▼

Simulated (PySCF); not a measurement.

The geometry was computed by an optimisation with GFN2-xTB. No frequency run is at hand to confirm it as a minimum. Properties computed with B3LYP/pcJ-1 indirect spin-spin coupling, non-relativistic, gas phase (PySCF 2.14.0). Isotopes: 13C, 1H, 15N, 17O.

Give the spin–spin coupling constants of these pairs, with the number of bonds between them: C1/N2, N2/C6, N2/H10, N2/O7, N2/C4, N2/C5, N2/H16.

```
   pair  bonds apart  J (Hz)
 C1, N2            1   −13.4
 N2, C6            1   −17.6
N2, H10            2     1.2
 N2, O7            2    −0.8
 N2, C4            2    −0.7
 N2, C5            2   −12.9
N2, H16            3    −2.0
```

▲

Assignment - Return every record exactly as it was given.

Task output -
Simulated (PySCF); not a measurement.

The geometry was computed by an optimisation with GFN2-xTB. No frequency run is at hand to confirm it as a minimum. Properties computed with B3LYP/pcJ-1 indirect spin-spin coupling, non-relativistic, gas phase (PySCF 2.14.0). Isotopes: 13C, 1H, 15N, 17O.

Give the spin–spin coupling constants of these pairs, with the number of bonds between them: C1/N2, N2/C6, N2/H10, N2/O7, N2/C4, N2/C5, N2/H16.

```
   pair  bonds apart  J (Hz)
 C1, N2            1   −13.4
 N2, C6            1   −17.6
N2, H10            2     1.2
 N2, O7            2    −0.8
 N2, C4            2    −0.7
 N2, C5            2   −12.9
N2, H16            3    −2.0
```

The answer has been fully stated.